BRIEF: Give the records again in full, exactly as they are.

DATA TO EXAMINE:
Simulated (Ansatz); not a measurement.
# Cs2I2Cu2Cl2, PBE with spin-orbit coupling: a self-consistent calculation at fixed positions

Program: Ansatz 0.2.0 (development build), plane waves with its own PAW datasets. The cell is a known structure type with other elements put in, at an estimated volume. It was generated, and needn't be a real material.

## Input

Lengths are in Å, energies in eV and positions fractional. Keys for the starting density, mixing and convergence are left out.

ANSWER AREA:
Simulated (Ansatz); not a measurement.
# Cs2I2Cu2Cl2, PBE with spin-orbit coupling: a self-consistent calculation at fixed positions

Program: Ansatz 0.2.0 (development build), plane waves with its own PAW datasets. The cell is a known structure type with other elements put in, at an estimated volume. It was generated, and needn't be a real material.

## Input

Lengths are in Å, energies in eV and positions fractional. Keys for the starting density, mixing and convergence are left out.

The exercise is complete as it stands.